Supplied entries:
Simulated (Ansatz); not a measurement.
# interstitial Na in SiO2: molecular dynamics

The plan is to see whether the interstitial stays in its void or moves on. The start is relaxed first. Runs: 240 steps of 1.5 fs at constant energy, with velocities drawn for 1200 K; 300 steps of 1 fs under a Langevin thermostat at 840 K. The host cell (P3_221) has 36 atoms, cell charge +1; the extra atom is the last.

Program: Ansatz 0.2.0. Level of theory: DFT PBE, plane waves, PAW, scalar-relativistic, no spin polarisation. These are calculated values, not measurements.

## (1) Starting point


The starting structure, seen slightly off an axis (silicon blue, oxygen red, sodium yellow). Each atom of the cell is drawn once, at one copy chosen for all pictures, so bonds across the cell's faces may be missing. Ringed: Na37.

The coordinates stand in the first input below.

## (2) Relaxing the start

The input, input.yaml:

Brief: In the listing above, reproduce the first line and each one after it through the line that contains "# interstitial Na in SiO2: molecular dynamics".

Exercise output:
Simulated (Ansatz); not a measurement.
# interstitial Na in SiO2: molecular dynamics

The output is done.